[[ AVAILABLE DATA open ]]
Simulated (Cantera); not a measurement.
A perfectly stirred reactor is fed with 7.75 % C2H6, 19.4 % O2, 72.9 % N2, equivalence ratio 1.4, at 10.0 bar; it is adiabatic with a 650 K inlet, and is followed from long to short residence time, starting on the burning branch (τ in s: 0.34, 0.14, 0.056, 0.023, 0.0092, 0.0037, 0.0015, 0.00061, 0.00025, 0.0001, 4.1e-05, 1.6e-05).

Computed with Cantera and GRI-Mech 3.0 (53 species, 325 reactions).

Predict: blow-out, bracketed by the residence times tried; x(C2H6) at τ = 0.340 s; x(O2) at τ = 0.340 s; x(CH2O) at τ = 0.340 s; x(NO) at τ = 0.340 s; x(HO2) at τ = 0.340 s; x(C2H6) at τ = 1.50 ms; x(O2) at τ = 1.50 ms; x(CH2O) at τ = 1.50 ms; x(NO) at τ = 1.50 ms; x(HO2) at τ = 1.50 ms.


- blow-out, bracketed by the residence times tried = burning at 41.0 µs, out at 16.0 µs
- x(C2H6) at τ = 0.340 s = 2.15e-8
[[ AVAILABLE DATA closed ]]

[WORK TASK] Repeat exactly the lines that run from the opening of the listing through the line holding "A perfectly stirred". Leave out everything else.

[RESPONSE]
Simulated (Cantera); not a measurement.
A perfectly stirred reactor is fed with 7.75 % C2H6, 19.4 % O2, 72.9 % N2, equivalence ratio 1.4, at 10.0 bar; it is adiabatic with a 650 K inlet, and is followed from long to short residence time, starting on the burning branch (τ in s: 0.34, 0.14, 0.056, 0.023, 0.0092, 0.0037, 0.0015, 0.00061, 0.00025, 0.0001, 4.1e-05, 1.6e-05).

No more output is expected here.